§ **ACTIVITY**
Return the records exactly as they are.

=== DATA ===
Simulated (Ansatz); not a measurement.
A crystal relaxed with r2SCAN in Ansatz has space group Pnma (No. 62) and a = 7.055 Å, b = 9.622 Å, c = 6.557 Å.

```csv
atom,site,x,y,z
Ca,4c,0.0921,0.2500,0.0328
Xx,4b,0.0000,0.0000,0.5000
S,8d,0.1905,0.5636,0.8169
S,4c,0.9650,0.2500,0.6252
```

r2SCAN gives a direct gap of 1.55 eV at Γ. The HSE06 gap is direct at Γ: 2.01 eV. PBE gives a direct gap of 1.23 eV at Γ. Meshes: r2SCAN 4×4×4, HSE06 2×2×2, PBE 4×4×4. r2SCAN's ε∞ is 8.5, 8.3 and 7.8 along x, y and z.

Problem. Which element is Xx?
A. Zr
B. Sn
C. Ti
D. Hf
===

§ **TASK RESPONSE**
Simulated (Ansatz); not a measurement.
A crystal relaxed with r2SCAN in Ansatz has space group Pnma (No. 62) and a = 7.055 Å, b = 9.622 Å, c = 6.557 Å.

```csv
atom,site,x,y,z
Ca,4c,0.0921,0.2500,0.0328
Xx,4b,0.0000,0.0000,0.5000
S,8d,0.1905,0.5636,0.8169
S,4c,0.9650,0.2500,0.6252
```

r2SCAN gives a direct gap of 1.55 eV at Γ. The HSE06 gap is direct at Γ: 2.01 eV. PBE gives a direct gap of 1.23 eV at Γ. Meshes: r2SCAN 4×4×4, HSE06 2×2×2, PBE 4×4×4. r2SCAN's ε∞ is 8.5, 8.3 and 7.8 along x, y and z.

Problem. Which element is Xx?
A. Zr
B. Sn
C. Ti
D. Hf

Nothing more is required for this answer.